> **REQUIREMENT**:
Transcribe each of the entries exactly.

Top of STUDY MATERIAL

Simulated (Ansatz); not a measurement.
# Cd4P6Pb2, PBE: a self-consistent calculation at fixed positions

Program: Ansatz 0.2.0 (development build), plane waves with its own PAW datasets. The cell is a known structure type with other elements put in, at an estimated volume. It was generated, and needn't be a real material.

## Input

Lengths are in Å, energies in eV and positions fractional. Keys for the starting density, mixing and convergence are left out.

Bottom of STUDY MATERIAL

> **WRITTEN ANSWER**:
Simulated (Ansatz); not a measurement.
# Cd4P6Pb2, PBE: a self-consistent calculation at fixed positions

Program: Ansatz 0.2.0 (development build), plane waves with its own PAW datasets. The cell is a known structure type with other elements put in, at an estimated volume. It was generated, and needn't be a real material.

## Input

Lengths are in Å, energies in eV and positions fractional. Keys for the starting density, mixing and convergence are left out.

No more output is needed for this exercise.